- **WORK REQUEST**: Send back all of the data, word for word.

START RECORD EXTRACTS
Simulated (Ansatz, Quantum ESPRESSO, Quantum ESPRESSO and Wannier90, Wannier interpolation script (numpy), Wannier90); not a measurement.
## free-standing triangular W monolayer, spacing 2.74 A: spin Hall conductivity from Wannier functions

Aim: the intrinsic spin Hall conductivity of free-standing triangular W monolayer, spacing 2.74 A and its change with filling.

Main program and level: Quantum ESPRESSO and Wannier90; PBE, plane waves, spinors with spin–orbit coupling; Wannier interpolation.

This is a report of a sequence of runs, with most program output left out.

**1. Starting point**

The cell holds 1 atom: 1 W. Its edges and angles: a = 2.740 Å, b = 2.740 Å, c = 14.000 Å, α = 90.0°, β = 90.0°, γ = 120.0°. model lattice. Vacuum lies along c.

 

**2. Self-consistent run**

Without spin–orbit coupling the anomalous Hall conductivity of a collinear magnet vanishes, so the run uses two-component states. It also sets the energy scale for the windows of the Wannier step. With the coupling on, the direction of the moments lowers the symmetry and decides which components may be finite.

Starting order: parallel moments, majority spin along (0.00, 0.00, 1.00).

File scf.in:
END RECORD EXTRACTS

- **TASK OUTPUT**:
Simulated (Ansatz, Quantum ESPRESSO, Quantum ESPRESSO and Wannier90, Wannier interpolation script (numpy), Wannier90); not a measurement.
## free-standing triangular W monolayer, spacing 2.74 A: spin Hall conductivity from Wannier functions

Aim: the intrinsic spin Hall conductivity of free-standing triangular W monolayer, spacing 2.74 A and its change with filling.

Main program and level: Quantum ESPRESSO and Wannier90; PBE, plane waves, spinors with spin–orbit coupling; Wannier interpolation.

This is a report of a sequence of runs, with most program output left out.

**1. Starting point**

The cell holds 1 atom: 1 W. Its edges and angles: a = 2.740 Å, b = 2.740 Å, c = 14.000 Å, α = 90.0°, β = 90.0°, γ = 120.0°. model lattice. Vacuum lies along c.

 

**2. Self-consistent run**

Without spin–orbit coupling the anomalous Hall conductivity of a collinear magnet vanishes, so the run uses two-component states. It also sets the energy scale for the windows of the Wannier step. With the coupling on, the direction of the moments lowers the symmetry and decides which components may be finite.

Starting order: parallel moments, majority spin along (0.00, 0.00, 1.00).

File scf.in:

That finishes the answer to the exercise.